____ Data supplied

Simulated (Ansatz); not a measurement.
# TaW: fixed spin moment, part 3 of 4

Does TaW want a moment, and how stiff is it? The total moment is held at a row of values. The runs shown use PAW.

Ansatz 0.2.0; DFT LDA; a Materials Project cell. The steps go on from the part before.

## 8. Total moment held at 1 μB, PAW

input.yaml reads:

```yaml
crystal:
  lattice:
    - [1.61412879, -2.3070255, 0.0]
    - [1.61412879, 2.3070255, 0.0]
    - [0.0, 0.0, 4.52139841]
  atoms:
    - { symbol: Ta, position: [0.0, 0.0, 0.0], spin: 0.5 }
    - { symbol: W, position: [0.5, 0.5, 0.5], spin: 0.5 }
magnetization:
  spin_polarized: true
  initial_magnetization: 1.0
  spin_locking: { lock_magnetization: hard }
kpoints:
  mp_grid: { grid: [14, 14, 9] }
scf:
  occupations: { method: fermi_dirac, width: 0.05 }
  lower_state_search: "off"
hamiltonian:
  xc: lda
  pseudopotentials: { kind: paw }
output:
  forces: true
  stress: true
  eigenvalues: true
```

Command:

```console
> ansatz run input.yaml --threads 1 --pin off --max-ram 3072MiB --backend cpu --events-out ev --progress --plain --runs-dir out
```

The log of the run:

________

* [Work task]:
Exactly repeat the lines above, from the opening line through the one with "## 8. Total moment held at 1 μB, PAW", and include nothing else.

* [Written response]:
Simulated (Ansatz); not a measurement.
# TaW: fixed spin moment, part 3 of 4

Does TaW want a moment, and how stiff is it? The total moment is held at a row of values. The runs shown use PAW.

Ansatz 0.2.0; DFT LDA; a Materials Project cell. The steps go on from the part before.

## 8. Total moment held at 1 μB, PAW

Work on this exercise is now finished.